━━━ Dataset entries

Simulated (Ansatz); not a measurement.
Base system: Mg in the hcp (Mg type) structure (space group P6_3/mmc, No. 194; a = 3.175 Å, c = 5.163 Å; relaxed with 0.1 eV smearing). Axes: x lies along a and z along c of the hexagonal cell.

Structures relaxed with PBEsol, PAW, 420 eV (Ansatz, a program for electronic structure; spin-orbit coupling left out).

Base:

━━━━━━

Work request -> Exactly as written, reproduce the whole listing.

Exercise answer ->
Simulated (Ansatz); not a measurement.
Base system: Mg in the hcp (Mg type) structure (space group P6_3/mmc, No. 194; a = 3.175 Å, c = 5.163 Å; relaxed with 0.1 eV smearing). Axes: x lies along a and z along c of the hexagonal cell.

Structures relaxed with PBEsol, PAW, 420 eV (Ansatz, a program for electronic structure; spin-orbit coupling left out).

Base:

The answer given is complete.